(ACTIVITY): Look below for the line containing "The structure of"; from there through the line containing "Computed with RKS", both lines included, please set down each line exactly and nothing else.

(INFORMATION PROVIDED):
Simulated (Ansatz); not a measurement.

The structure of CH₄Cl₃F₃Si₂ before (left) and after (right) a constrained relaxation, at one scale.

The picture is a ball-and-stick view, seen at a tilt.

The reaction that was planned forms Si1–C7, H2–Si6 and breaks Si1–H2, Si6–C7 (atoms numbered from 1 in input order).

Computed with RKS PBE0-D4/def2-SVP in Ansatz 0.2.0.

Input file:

(EXERCISE RESULT):
The structure of CH₄Cl₃F₃Si₂ before (left) and after (right) a constrained relaxation, at one scale.

The picture is a ball-and-stick view, seen at a tilt.

The reaction that was planned forms Si1–C7, H2–Si6 and breaks Si1–H2, Si6–C7 (atoms numbered from 1 in input order).

Computed with RKS PBE0-D4/def2-SVP in Ansatz 0.2.0.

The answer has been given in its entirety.